| Dataset content |
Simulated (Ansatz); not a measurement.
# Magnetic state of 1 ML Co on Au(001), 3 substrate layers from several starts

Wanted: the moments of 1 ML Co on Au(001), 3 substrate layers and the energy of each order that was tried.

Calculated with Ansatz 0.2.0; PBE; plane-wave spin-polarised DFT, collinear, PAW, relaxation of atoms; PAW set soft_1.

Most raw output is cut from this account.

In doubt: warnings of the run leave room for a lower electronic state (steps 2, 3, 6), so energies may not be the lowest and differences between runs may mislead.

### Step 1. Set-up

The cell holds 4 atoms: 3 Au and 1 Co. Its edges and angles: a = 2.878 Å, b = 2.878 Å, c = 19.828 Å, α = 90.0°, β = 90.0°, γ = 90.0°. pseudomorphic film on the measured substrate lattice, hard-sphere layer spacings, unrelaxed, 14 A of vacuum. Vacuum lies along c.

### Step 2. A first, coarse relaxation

| Work instruction |
Transcribe each entry above exactly as it reads.

| Response area |
Simulated (Ansatz); not a measurement.
# Magnetic state of 1 ML Co on Au(001), 3 substrate layers from several starts

Wanted: the moments of 1 ML Co on Au(001), 3 substrate layers and the energy of each order that was tried.

Calculated with Ansatz 0.2.0; PBE; plane-wave spin-polarised DFT, collinear, PAW, relaxation of atoms; PAW set soft_1.

Most raw output is cut from this account.

In doubt: warnings of the run leave room for a lower electronic state (steps 2, 3, 6), so energies may not be the lowest and differences between runs may mislead.

### Step 1. Set-up

The cell holds 4 atoms: 3 Au and 1 Co. Its edges and angles: a = 2.878 Å, b = 2.878 Å, c = 19.828 Å, α = 90.0°, β = 90.0°, γ = 90.0°. pseudomorphic film on the measured substrate lattice, hard-sphere layer spacings, unrelaxed, 14 A of vacuum. Vacuum lies along c.

### Step 2. A first, coarse relaxation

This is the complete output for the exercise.